[Work task] Line by line, copy all of the data exactly.

[Entries supplied]
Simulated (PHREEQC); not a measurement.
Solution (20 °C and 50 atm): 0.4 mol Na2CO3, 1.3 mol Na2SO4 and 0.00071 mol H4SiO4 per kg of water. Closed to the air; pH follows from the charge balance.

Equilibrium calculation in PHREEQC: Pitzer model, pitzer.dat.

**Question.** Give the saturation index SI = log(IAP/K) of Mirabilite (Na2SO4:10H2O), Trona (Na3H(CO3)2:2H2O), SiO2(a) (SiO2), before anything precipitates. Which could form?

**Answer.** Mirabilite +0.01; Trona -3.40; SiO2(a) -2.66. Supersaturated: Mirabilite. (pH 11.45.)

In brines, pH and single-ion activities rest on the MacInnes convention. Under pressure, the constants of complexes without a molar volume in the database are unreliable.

[Task answer]
Simulated (PHREEQC); not a measurement.
Solution (20 °C and 50 atm): 0.4 mol Na2CO3, 1.3 mol Na2SO4 and 0.00071 mol H4SiO4 per kg of water. Closed to the air; pH follows from the charge balance.

Equilibrium calculation in PHREEQC: Pitzer model, pitzer.dat.

**Question.** Give the saturation index SI = log(IAP/K) of Mirabilite (Na2SO4:10H2O), Trona (Na3H(CO3)2:2H2O), SiO2(a) (SiO2), before anything precipitates. Which could form?

**Answer.** Mirabilite +0.01; Trona -3.40; SiO2(a) -2.66. Supersaturated: Mirabilite. (pH 11.45.)

In brines, pH and single-ion activities rest on the MacInnes convention. Under pressure, the constants of complexes without a molar volume in the database are unreliable.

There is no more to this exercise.